● ACTIVITY
Output exactly the first line of the listing and each line after it, through the line that contains "### Step 1. The starting structure"; add nothing else.

● RECORDS SHOWN
Segment Open

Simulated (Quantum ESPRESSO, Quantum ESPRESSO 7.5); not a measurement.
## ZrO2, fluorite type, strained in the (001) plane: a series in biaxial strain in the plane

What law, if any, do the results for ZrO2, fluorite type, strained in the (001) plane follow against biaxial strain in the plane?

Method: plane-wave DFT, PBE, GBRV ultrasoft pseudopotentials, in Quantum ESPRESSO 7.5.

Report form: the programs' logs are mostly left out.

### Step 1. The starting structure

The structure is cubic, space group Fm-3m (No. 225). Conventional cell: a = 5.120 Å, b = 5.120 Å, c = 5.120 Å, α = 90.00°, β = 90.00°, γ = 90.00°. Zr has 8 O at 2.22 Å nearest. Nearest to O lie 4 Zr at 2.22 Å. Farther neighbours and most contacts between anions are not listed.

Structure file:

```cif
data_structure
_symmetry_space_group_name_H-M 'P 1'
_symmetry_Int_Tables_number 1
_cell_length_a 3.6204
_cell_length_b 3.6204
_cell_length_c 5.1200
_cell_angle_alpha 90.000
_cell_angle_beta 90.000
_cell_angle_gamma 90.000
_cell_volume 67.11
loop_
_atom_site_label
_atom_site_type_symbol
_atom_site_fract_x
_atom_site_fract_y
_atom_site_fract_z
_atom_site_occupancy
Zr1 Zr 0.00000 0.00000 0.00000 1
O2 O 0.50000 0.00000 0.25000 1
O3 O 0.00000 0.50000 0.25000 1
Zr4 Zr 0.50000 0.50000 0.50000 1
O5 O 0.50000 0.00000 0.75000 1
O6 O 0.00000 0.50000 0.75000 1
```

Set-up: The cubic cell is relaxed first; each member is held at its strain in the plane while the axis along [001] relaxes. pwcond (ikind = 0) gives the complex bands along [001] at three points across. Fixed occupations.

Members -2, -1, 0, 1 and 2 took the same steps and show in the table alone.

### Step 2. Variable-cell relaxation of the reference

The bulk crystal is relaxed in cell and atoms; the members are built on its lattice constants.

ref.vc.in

Segment Closed

● RESPONSE AREA
Simulated (Quantum ESPRESSO, Quantum ESPRESSO 7.5); not a measurement.
## ZrO2, fluorite type, strained in the (001) plane: a series in biaxial strain in the plane

What law, if any, do the results for ZrO2, fluorite type, strained in the (001) plane follow against biaxial strain in the plane?

Method: plane-wave DFT, PBE, GBRV ultrasoft pseudopotentials, in Quantum ESPRESSO 7.5.

Report form: the programs' logs are mostly left out.

### Step 1. The starting structure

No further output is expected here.